**ACTION ITEM:** A word-for-word transcription of the data below is required.

**DATA EXCERPTS:**
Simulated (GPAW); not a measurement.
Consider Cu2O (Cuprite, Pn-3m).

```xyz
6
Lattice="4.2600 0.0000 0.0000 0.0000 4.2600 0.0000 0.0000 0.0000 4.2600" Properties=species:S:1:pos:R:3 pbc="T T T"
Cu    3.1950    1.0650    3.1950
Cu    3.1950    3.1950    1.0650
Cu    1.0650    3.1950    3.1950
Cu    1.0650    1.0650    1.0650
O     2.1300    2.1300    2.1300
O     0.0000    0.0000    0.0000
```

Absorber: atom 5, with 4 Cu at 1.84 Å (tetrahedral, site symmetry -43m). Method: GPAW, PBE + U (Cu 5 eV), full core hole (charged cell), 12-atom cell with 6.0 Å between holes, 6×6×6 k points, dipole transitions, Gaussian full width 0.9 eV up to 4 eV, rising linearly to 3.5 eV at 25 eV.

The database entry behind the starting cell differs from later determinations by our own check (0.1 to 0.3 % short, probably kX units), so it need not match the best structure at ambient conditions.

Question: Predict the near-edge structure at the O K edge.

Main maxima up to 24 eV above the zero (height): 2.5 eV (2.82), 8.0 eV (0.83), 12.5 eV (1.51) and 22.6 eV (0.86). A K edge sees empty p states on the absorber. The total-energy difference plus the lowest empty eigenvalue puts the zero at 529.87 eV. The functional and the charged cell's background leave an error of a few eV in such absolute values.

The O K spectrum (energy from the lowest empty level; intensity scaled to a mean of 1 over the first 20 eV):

**ANSWER AREA:**
Simulated (GPAW); not a measurement.
Consider Cu2O (Cuprite, Pn-3m).

```xyz
6
Lattice="4.2600 0.0000 0.0000 0.0000 4.2600 0.0000 0.0000 0.0000 4.2600" Properties=species:S:1:pos:R:3 pbc="T T T"
Cu    3.1950    1.0650    3.1950
Cu    3.1950    3.1950    1.0650
Cu    1.0650    3.1950    3.1950
Cu    1.0650    1.0650    1.0650
O     2.1300    2.1300    2.1300
O     0.0000    0.0000    0.0000
```

Absorber: atom 5, with 4 Cu at 1.84 Å (tetrahedral, site symmetry -43m). Method: GPAW, PBE + U (Cu 5 eV), full core hole (charged cell), 12-atom cell with 6.0 Å between holes, 6×6×6 k points, dipole transitions, Gaussian full width 0.9 eV up to 4 eV, rising linearly to 3.5 eV at 25 eV.

The database entry behind the starting cell differs from later determinations by our own check (0.1 to 0.3 % short, probably kX units), so it need not match the best structure at ambient conditions.

Question: Predict the near-edge structure at the O K edge.

Main maxima up to 24 eV above the zero (height): 2.5 eV (2.82), 8.0 eV (0.83), 12.5 eV (1.51) and 22.6 eV (0.86). A K edge sees empty p states on the absorber. The total-energy difference plus the lowest empty eigenvalue puts the zero at 529.87 eV. The functional and the charged cell's background leave an error of a few eV in such absolute values.

The O K spectrum (energy from the lowest empty level; intensity scaled to a mean of 1 over the first 20 eV):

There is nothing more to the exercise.